EXERCISE —
The answer should consist solely of the lines from the first one below through the line containing "Functionals compared on", copied exactly.

MATERIAL PROVIDED —
· · ·

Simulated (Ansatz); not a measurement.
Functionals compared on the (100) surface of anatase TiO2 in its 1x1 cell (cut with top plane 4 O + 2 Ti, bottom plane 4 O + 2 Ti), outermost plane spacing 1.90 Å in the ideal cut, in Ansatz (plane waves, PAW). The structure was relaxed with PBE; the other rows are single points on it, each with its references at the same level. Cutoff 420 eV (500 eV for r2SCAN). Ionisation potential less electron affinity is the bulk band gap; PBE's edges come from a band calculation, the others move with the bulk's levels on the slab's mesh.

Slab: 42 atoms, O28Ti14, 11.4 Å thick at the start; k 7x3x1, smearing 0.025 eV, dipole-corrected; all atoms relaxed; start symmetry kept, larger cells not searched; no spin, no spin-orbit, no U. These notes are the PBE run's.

· · ·

YOUR RESPONSE —
Simulated (Ansatz); not a measurement.
Functionals compared on the (100) surface of anatase TiO2 in its 1x1 cell (cut with top plane 4 O + 2 Ti, bottom plane 4 O + 2 Ti), outermost plane spacing 1.90 Å in the ideal cut, in Ansatz (plane waves, PAW). The structure was relaxed with PBE; the other rows are single points on it, each with its references at the same level. Cutoff 420 eV (500 eV for r2SCAN). Ionisation potential less electron affinity is the bulk band gap; PBE's edges come from a band calculation, the others move with the bulk's levels on the slab's mesh.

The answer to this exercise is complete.